▸ DATA UNDER STUDY:
------------

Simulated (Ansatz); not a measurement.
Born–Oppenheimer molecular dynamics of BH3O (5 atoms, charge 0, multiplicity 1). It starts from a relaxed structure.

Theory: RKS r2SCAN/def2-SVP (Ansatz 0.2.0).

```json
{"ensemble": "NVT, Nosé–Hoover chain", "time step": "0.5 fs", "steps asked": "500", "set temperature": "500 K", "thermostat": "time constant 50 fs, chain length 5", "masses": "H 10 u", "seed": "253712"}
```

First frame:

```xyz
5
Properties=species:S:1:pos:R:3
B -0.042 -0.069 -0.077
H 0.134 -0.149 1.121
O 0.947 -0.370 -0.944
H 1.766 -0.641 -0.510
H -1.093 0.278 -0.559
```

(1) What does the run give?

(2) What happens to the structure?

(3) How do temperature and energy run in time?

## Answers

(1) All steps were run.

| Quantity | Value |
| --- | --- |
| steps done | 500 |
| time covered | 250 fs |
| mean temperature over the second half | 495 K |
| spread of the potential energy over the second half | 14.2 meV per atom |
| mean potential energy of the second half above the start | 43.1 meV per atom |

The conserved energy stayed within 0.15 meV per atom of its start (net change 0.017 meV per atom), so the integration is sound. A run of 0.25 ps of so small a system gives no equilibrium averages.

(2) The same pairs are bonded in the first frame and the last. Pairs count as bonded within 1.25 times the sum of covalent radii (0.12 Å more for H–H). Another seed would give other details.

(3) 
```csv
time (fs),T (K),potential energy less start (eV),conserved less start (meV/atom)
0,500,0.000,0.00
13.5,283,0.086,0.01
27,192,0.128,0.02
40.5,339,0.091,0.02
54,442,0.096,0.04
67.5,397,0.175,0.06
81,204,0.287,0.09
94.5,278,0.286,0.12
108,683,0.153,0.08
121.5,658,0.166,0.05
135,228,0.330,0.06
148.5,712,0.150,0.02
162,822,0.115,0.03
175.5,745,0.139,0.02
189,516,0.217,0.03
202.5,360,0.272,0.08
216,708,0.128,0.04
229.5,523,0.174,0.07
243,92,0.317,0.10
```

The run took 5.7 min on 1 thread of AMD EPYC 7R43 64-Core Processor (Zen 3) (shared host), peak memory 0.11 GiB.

------------

▸ REQUIRED ACTION:
In the data above, find the line with "half | 495 K |" and the line with "The conserved energy". Retype both, plus every line between them, exactly.

▸ TASK OUTPUT:
| mean temperature over the second half | 495 K |
| spread of the potential energy over the second half | 14.2 meV per atom |
| mean potential energy of the second half above the start | 43.1 meV per atom |

The conserved energy stayed within 0.15 meV per atom of its start (net change 0.017 meV per atom), so the integration is sound. A run of 0.25 ps of so small a system gives no equilibrium averages.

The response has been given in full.